━━━ INFORMATION
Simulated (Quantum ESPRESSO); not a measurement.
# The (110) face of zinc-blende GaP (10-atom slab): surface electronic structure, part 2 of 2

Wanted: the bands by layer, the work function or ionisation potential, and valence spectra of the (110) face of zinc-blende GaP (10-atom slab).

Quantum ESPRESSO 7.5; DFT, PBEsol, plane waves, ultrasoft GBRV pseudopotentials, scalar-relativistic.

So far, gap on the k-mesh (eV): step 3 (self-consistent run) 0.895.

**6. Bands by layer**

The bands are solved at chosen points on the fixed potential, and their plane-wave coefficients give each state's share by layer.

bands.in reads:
━━━━━━

Repeat, word for word, the lines from the start of the records to the line that contains "The bands are", both of them included, and no others.

**WORKED SOLUTION:**
Simulated (Quantum ESPRESSO); not a measurement.
# The (110) face of zinc-blende GaP (10-atom slab): surface electronic structure, part 2 of 2

Wanted: the bands by layer, the work function or ionisation potential, and valence spectra of the (110) face of zinc-blende GaP (10-atom slab).

Quantum ESPRESSO 7.5; DFT, PBEsol, plane waves, ultrasoft GBRV pseudopotentials, scalar-relativistic.

So far, gap on the k-mesh (eV): step 3 (self-consistent run) 0.895.

**6. Bands by layer**

The bands are solved at chosen points on the fixed potential, and their plane-wave coefficients give each state's share by layer.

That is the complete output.